◆ ASSIGNMENT ◆
Every entry below, from first to last, should be copied exactly.

◆ RECORDS SUPPLIED ◆
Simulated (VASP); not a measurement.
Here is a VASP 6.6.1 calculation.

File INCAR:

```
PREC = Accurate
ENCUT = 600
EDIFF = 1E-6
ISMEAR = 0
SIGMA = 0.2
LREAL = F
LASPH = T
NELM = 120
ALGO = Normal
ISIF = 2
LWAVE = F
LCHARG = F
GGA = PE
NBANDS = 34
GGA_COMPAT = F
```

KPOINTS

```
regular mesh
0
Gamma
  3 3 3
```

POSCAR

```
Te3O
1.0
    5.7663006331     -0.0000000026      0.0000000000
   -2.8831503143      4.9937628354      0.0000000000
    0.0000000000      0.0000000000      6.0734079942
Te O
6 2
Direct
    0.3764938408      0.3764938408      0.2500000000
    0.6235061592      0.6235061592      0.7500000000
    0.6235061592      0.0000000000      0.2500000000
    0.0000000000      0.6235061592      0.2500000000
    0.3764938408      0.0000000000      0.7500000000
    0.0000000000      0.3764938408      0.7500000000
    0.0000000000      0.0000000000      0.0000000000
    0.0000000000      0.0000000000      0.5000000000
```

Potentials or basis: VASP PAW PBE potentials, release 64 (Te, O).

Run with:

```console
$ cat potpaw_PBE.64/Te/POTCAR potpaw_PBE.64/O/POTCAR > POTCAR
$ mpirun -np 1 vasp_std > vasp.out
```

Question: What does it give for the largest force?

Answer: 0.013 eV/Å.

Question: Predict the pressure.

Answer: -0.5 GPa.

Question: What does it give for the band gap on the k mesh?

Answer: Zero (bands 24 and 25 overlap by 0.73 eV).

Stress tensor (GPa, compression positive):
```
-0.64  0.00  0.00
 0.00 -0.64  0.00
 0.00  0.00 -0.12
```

◆ YOUR RESPONSE ◆
Simulated (VASP); not a measurement.
Here is a VASP 6.6.1 calculation.

File INCAR:

```
PREC = Accurate
ENCUT = 600
EDIFF = 1E-6
ISMEAR = 0
SIGMA = 0.2
LREAL = F
LASPH = T
NELM = 120
ALGO = Normal
ISIF = 2
LWAVE = F
LCHARG = F
GGA = PE
NBANDS = 34
GGA_COMPAT = F
```

KPOINTS

```
regular mesh
0
Gamma
  3 3 3
```

POSCAR

```
Te3O
1.0
    5.7663006331     -0.0000000026      0.0000000000
   -2.8831503143      4.9937628354      0.0000000000
    0.0000000000      0.0000000000      6.0734079942
Te O
6 2
Direct
    0.3764938408      0.3764938408      0.2500000000
    0.6235061592      0.6235061592      0.7500000000
    0.6235061592      0.0000000000      0.2500000000
    0.0000000000      0.6235061592      0.2500000000
    0.3764938408      0.0000000000      0.7500000000
    0.0000000000      0.3764938408      0.7500000000
    0.0000000000      0.0000000000      0.0000000000
    0.0000000000      0.0000000000      0.5000000000
```

Potentials or basis: VASP PAW PBE potentials, release 64 (Te, O).

Run with:

```console
$ cat potpaw_PBE.64/Te/POTCAR potpaw_PBE.64/O/POTCAR > POTCAR
$ mpirun -np 1 vasp_std > vasp.out
```

Question: What does it give for the largest force?

Answer: 0.013 eV/Å.

Question: Predict the pressure.

Answer: -0.5 GPa.

Question: What does it give for the band gap on the k mesh?

Answer: Zero (bands 24 and 25 overlap by 0.73 eV).

Stress tensor (GPa, compression positive):
```
-0.64  0.00  0.00
 0.00 -0.64  0.00
 0.00  0.00 -0.12
```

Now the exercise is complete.